• [Work order]
Up to and including the line with "The smearing width", reproduce the listing below exactly, beginning at its first line.

-------- Entries shown

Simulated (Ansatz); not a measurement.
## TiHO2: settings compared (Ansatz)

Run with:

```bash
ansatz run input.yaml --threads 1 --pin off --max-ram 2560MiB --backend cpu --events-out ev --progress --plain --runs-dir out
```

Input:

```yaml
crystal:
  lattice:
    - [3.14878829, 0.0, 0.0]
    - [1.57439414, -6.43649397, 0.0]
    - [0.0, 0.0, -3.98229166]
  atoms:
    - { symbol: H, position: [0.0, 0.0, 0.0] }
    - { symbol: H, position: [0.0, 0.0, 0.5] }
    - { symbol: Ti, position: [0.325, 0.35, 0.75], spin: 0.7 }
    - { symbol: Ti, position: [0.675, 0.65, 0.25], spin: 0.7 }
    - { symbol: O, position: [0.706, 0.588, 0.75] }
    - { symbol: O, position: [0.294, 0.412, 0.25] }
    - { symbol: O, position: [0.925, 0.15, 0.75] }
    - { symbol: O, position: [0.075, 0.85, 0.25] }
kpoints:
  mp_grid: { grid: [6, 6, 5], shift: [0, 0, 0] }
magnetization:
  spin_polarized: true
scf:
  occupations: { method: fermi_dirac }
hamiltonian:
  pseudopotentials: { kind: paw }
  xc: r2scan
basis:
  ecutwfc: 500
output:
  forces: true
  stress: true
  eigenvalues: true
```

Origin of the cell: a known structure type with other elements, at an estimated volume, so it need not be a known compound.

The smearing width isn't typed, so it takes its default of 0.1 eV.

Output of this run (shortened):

----------------

• [Exercise answer]
Simulated (Ansatz); not a measurement.
## TiHO2: settings compared (Ansatz)

Run with:

```bash
ansatz run input.yaml --threads 1 --pin off --max-ram 2560MiB --backend cpu --events-out ev --progress --plain --runs-dir out
```

Input:

```yaml
crystal:
  lattice:
    - [3.14878829, 0.0, 0.0]
    - [1.57439414, -6.43649397, 0.0]
    - [0.0, 0.0, -3.98229166]
  atoms:
    - { symbol: H, position: [0.0, 0.0, 0.0] }
    - { symbol: H, position: [0.0, 0.0, 0.5] }
    - { symbol: Ti, position: [0.325, 0.35, 0.75], spin: 0.7 }
    - { symbol: Ti, position: [0.675, 0.65, 0.25], spin: 0.7 }
    - { symbol: O, position: [0.706, 0.588, 0.75] }
    - { symbol: O, position: [0.294, 0.412, 0.25] }
    - { symbol: O, position: [0.925, 0.15, 0.75] }
    - { symbol: O, position: [0.075, 0.85, 0.25] }
kpoints:
  mp_grid: { grid: [6, 6, 5], shift: [0, 0, 0] }
magnetization:
  spin_polarized: true
scf:
  occupations: { method: fermi_dirac }
hamiltonian:
  pseudopotentials: { kind: paw }
  xc: r2scan
basis:
  ecutwfc: 500
output:
  forces: true
  stress: true
  eigenvalues: true
```

Origin of the cell: a known structure type with other elements, at an estimated volume, so it need not be a known compound.

The smearing width isn't typed, so it takes its default of 0.1 eV.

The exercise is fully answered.